**Task item:** Please print the data again exactly as given.

**Extracted information:**
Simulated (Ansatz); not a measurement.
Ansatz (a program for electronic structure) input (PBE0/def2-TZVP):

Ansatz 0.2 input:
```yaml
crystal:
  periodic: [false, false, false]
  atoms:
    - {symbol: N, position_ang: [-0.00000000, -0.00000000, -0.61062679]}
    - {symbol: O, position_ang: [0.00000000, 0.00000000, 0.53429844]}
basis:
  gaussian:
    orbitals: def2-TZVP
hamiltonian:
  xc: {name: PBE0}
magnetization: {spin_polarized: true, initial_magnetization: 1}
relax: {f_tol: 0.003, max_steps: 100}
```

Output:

**Exercise answer:**
Simulated (Ansatz); not a measurement.
Ansatz (a program for electronic structure) input (PBE0/def2-TZVP):

Ansatz 0.2 input:
```yaml
crystal:
  periodic: [false, false, false]
  atoms:
    - {symbol: N, position_ang: [-0.00000000, -0.00000000, -0.61062679]}
    - {symbol: O, position_ang: [0.00000000, 0.00000000, 0.53429844]}
basis:
  gaussian:
    orbitals: def2-TZVP
hamiltonian:
  xc: {name: PBE0}
magnetization: {spin_polarized: true, initial_magnetization: 1}
relax: {f_tol: 0.003, max_steps: 100}
```

Output:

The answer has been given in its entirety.